(Source material):
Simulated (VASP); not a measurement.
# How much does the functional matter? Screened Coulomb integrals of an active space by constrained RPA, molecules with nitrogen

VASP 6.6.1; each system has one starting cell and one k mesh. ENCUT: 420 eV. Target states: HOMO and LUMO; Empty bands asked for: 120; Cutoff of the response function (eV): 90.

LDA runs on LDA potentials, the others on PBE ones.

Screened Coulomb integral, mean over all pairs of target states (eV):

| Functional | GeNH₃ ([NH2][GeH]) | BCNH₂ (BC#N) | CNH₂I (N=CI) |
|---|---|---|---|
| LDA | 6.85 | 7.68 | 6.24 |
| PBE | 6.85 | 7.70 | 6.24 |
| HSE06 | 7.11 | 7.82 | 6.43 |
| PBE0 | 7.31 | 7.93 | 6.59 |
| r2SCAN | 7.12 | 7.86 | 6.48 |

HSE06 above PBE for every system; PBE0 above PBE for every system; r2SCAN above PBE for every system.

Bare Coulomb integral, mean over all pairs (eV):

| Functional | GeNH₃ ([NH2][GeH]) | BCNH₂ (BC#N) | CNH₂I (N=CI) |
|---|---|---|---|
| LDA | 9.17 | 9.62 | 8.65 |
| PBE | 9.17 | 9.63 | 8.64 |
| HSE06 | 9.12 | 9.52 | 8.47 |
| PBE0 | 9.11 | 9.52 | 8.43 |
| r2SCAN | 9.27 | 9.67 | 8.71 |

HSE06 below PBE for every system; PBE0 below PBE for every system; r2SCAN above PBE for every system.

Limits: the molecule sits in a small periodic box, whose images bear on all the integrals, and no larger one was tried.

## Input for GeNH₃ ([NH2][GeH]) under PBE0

(Work instruction):
All that belongs in the answer is an exact copy of the lines from the start of the records above through the line with "# How much does".

(Answer box):
Simulated (VASP); not a measurement.
# How much does the functional matter? Screened Coulomb integrals of an active space by constrained RPA, molecules with nitrogen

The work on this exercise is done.